### [ACTION ITEM]
In the records that follow, find the line with "Computed with PySCF"; from there, retype every line exactly through the line with "Q: Which one is relaxed?", which also belongs to the answer.

◇ ◇ ◇ ◇ ◇ ◇ ◇
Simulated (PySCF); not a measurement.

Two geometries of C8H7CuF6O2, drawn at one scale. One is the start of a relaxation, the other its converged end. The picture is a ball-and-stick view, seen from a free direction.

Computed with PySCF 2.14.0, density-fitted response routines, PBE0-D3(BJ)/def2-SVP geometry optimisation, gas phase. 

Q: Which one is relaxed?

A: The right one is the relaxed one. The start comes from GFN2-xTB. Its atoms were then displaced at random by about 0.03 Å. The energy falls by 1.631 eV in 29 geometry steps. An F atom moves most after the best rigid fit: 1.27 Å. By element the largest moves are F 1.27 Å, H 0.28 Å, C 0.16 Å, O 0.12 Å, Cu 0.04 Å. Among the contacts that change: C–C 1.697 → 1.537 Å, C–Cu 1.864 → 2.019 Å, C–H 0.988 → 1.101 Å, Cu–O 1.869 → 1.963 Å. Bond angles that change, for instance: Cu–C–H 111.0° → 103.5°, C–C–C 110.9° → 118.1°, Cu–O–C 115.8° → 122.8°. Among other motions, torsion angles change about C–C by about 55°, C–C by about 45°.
◇ ◇ ◇ ◇ ◇ ◇ ◇

### [EXPECTED ANSWER]
Computed with PySCF 2.14.0, density-fitted response routines, PBE0-D3(BJ)/def2-SVP geometry optimisation, gas phase. 

Q: Which one is relaxed?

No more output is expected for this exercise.